<<<<

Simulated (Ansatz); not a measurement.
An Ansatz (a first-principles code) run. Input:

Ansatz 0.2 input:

>>>>

EXERCISE
An exact copy of all the entries above is what is needed.

ANSWER SECTION
Simulated (Ansatz); not a measurement.
An Ansatz (a first-principles code) run. Input:

Ansatz 0.2 input:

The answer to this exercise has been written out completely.